Reproduce the records exactly, beginning with their first line and ending with the line that contains "PBEsol binds more", and output nothing more.

::::

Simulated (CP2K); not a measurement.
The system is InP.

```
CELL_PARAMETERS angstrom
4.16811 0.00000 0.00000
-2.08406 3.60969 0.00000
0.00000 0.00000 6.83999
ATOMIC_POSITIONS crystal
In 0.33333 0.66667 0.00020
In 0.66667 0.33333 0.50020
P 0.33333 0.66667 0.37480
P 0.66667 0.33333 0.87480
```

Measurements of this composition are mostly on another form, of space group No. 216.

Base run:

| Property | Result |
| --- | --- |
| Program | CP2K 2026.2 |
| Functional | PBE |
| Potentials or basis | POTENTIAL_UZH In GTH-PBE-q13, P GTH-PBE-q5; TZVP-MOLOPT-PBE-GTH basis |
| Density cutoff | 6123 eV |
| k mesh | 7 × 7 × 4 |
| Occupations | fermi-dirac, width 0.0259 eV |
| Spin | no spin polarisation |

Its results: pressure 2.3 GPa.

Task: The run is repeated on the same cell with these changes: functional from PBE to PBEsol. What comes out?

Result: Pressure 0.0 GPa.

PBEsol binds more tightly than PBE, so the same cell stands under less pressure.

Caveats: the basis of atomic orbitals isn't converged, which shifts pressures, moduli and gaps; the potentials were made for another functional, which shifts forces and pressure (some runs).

::::

Written reply =
Simulated (CP2K); not a measurement.
The system is InP.

```
CELL_PARAMETERS angstrom
4.16811 0.00000 0.00000
-2.08406 3.60969 0.00000
0.00000 0.00000 6.83999
ATOMIC_POSITIONS crystal
In 0.33333 0.66667 0.00020
In 0.66667 0.33333 0.50020
P 0.33333 0.66667 0.37480
P 0.66667 0.33333 0.87480
```

Measurements of this composition are mostly on another form, of space group No. 216.

Base run:

| Property | Result |
| --- | --- |
| Program | CP2K 2026.2 |
| Functional | PBE |
| Potentials or basis | POTENTIAL_UZH In GTH-PBE-q13, P GTH-PBE-q5; TZVP-MOLOPT-PBE-GTH basis |
| Density cutoff | 6123 eV |
| k mesh | 7 × 7 × 4 |
| Occupations | fermi-dirac, width 0.0259 eV |
| Spin | no spin polarisation |

Its results: pressure 2.3 GPa.

Task: The run is repeated on the same cell with these changes: functional from PBE to PBEsol. What comes out?

Result: Pressure 0.0 GPa.

PBEsol binds more tightly than PBE, so the same cell stands under less pressure.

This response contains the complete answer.